┄┄┄┄┄┄┄┄┄┄

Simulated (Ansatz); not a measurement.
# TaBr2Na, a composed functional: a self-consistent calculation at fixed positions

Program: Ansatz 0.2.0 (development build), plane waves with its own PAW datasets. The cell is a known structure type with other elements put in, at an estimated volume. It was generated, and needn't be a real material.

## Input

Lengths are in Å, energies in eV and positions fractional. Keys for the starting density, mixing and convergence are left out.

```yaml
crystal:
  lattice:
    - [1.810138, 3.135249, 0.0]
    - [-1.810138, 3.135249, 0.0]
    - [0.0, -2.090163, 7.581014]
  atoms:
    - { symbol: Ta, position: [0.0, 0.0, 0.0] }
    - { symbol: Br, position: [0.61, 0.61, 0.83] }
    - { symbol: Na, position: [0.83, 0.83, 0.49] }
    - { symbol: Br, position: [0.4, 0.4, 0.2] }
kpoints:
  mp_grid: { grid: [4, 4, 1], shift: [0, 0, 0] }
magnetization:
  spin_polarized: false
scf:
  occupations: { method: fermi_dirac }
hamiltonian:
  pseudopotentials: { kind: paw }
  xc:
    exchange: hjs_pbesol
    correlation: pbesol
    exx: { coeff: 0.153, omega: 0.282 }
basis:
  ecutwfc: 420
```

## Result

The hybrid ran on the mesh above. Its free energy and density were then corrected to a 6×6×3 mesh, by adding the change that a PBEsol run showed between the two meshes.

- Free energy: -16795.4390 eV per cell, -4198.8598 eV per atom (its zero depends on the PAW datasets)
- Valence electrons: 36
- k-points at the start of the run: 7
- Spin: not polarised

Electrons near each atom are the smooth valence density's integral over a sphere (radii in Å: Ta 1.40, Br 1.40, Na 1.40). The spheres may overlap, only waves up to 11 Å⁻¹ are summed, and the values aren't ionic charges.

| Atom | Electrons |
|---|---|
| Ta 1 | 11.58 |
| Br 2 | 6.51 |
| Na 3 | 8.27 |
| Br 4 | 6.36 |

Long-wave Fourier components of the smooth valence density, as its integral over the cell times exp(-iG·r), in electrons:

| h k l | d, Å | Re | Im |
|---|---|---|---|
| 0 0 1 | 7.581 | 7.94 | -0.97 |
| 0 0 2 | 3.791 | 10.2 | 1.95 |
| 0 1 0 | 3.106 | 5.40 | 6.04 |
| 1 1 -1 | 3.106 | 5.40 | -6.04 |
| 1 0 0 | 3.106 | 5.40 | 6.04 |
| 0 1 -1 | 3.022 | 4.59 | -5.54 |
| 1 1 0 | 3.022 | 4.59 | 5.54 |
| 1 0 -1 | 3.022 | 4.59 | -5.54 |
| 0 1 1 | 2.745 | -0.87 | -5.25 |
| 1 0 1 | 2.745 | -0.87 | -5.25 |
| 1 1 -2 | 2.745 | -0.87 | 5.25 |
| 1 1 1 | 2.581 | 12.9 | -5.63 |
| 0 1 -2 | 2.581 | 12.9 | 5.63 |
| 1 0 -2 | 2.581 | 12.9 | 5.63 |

┄┄┄┄┄┄┄┄┄┄

*WORK ORDER*. Start with the line above that contains "- Free energy: -16795.4390" and end with the line that contains "- Spin: not polarised". Write out those lines exactly, and only those.

*ANSWER SECTION*.
- Free energy: -16795.4390 eV per cell, -4198.8598 eV per atom (its zero depends on the PAW datasets)
- Valence electrons: 36
- k-points at the start of the run: 7
- Spin: not polarised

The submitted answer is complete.